==============================

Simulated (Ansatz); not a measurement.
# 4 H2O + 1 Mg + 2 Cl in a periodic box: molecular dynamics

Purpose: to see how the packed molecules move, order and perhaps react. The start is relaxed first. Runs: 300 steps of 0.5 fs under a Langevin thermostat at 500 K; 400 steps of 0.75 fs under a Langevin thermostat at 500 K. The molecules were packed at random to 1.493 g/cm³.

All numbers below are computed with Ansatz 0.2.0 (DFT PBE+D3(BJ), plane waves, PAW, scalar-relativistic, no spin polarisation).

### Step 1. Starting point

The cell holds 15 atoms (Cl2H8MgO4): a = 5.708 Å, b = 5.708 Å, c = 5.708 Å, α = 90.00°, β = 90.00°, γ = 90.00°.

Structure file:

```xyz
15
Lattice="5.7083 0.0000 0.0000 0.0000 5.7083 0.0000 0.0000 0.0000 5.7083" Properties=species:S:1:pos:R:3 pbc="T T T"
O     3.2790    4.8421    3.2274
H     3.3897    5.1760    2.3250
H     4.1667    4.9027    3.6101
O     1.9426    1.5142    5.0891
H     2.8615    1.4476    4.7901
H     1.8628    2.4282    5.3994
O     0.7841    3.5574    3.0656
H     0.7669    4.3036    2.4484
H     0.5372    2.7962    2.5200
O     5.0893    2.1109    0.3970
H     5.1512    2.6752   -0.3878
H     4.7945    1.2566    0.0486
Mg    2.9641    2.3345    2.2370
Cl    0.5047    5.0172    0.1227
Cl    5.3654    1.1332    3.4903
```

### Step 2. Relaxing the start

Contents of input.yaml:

==============================

TASK ITEM: Reproduce the listing above exactly, but only from its first line through the line holding "# 4 H2O + 1"; both of those lines are included.

EXERCISE ANSWER:
Simulated (Ansatz); not a measurement.
# 4 H2O + 1 Mg + 2 Cl in a periodic box: molecular dynamics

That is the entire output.